→ Listed entries
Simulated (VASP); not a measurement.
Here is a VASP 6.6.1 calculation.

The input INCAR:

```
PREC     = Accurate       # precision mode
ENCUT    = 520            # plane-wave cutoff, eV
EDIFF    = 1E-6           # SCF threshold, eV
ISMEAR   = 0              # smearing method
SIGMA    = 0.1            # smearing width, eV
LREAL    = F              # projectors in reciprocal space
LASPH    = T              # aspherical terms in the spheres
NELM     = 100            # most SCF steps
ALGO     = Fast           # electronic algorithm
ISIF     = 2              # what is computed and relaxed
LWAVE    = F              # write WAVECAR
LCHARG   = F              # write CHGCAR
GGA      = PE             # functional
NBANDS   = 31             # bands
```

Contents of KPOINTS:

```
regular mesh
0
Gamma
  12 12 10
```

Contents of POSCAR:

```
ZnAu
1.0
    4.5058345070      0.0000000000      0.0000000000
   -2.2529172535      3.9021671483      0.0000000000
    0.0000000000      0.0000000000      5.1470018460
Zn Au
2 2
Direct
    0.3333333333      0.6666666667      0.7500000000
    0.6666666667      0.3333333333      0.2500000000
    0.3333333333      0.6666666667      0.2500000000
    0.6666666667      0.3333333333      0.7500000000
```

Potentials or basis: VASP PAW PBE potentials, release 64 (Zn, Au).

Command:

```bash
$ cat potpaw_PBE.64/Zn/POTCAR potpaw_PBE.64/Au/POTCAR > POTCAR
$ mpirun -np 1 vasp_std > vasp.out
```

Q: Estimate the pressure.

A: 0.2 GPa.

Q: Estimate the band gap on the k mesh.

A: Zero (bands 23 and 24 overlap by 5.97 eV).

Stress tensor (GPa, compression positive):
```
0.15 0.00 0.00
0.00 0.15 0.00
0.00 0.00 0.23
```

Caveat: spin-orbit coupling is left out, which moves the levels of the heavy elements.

→ Activity
Could you please retype the lines from the start of the data through the line with "A: Zero (bands 23 and 24 overlap by 5.97 eV).", both included, and nothing else?

→ Answer area
Simulated (VASP); not a measurement.
Here is a VASP 6.6.1 calculation.

The input INCAR:

```
PREC     = Accurate       # precision mode
ENCUT    = 520            # plane-wave cutoff, eV
EDIFF    = 1E-6           # SCF threshold, eV
ISMEAR   = 0              # smearing method
SIGMA    = 0.1            # smearing width, eV
LREAL    = F              # projectors in reciprocal space
LASPH    = T              # aspherical terms in the spheres
NELM     = 100            # most SCF steps
ALGO     = Fast           # electronic algorithm
ISIF     = 2              # what is computed and relaxed
LWAVE    = F              # write WAVECAR
LCHARG   = F              # write CHGCAR
GGA      = PE             # functional
NBANDS   = 31             # bands
```

Contents of KPOINTS:

```
regular mesh
0
Gamma
  12 12 10
```

Contents of POSCAR:

```
ZnAu
1.0
    4.5058345070      0.0000000000      0.0000000000
   -2.2529172535      3.9021671483      0.0000000000
    0.0000000000      0.0000000000      5.1470018460
Zn Au
2 2
Direct
    0.3333333333      0.6666666667      0.7500000000
    0.6666666667      0.3333333333      0.2500000000
    0.3333333333      0.6666666667      0.2500000000
    0.6666666667      0.3333333333      0.7500000000
```

Potentials or basis: VASP PAW PBE potentials, release 64 (Zn, Au).

Command:

```bash
$ cat potpaw_PBE.64/Zn/POTCAR potpaw_PBE.64/Au/POTCAR > POTCAR
$ mpirun -np 1 vasp_std > vasp.out
```

Q: Estimate the pressure.

A: 0.2 GPa.

Q: Estimate the band gap on the k mesh.

A: Zero (bands 23 and 24 overlap by 5.97 eV).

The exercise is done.